****************************************

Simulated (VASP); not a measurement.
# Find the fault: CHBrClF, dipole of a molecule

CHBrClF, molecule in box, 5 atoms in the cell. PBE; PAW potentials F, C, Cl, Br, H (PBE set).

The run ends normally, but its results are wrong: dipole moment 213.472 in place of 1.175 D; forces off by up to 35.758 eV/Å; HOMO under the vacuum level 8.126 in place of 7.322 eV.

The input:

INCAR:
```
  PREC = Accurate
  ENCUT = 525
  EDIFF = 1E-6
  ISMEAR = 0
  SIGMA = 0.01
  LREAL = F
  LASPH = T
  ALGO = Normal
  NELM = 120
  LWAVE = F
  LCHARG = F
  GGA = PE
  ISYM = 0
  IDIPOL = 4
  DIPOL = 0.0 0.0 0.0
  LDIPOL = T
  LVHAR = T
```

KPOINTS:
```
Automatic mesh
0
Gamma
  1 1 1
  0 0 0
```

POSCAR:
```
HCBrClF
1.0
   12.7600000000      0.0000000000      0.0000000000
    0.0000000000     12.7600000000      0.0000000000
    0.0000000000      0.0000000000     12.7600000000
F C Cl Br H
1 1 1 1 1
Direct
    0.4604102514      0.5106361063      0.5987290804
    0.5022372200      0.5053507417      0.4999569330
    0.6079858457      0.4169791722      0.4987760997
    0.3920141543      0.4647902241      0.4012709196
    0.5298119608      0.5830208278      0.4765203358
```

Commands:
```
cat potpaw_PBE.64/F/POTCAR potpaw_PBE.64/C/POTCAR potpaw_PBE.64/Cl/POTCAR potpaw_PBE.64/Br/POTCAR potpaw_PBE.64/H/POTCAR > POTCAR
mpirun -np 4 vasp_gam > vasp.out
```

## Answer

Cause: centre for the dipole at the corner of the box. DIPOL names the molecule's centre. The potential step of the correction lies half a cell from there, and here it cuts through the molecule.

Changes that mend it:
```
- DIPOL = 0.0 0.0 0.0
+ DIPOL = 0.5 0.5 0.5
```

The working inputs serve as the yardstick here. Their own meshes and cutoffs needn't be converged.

****************************************

Requirement: All lines from the beginning of the material above through the one with "Cause: centre for" need to be returned exactly; please return those and only those.

Reply:
Simulated (VASP); not a measurement.
# Find the fault: CHBrClF, dipole of a molecule

CHBrClF, molecule in box, 5 atoms in the cell. PBE; PAW potentials F, C, Cl, Br, H (PBE set).

The run ends normally, but its results are wrong: dipole moment 213.472 in place of 1.175 D; forces off by up to 35.758 eV/Å; HOMO under the vacuum level 8.126 in place of 7.322 eV.

The input:

INCAR:
```
  PREC = Accurate
  ENCUT = 525
  EDIFF = 1E-6
  ISMEAR = 0
  SIGMA = 0.01
  LREAL = F
  LASPH = T
  ALGO = Normal
  NELM = 120
  LWAVE = F
  LCHARG = F
  GGA = PE
  ISYM = 0
  IDIPOL = 4
  DIPOL = 0.0 0.0 0.0
  LDIPOL = T
  LVHAR = T
```

KPOINTS:
```
Automatic mesh
0
Gamma
  1 1 1
  0 0 0
```

POSCAR:
```
HCBrClF
1.0
   12.7600000000      0.0000000000      0.0000000000
    0.0000000000     12.7600000000      0.0000000000
    0.0000000000      0.0000000000     12.7600000000
F C Cl Br H
1 1 1 1 1
Direct
    0.4604102514      0.5106361063      0.5987290804
    0.5022372200      0.5053507417      0.4999569330
    0.6079858457      0.4169791722      0.4987760997
    0.3920141543      0.4647902241      0.4012709196
    0.5298119608      0.5830208278      0.4765203358
```

Commands:
```
cat potpaw_PBE.64/F/POTCAR potpaw_PBE.64/C/POTCAR potpaw_PBE.64/Cl/POTCAR potpaw_PBE.64/Br/POTCAR potpaw_PBE.64/H/POTCAR > POTCAR
mpirun -np 4 vasp_gam > vasp.out
```

## Answer

Cause: centre for the dipole at the corner of the box. DIPOL names the molecule's centre. The potential step of the correction lies half a cell from there, and here it cuts through the molecule.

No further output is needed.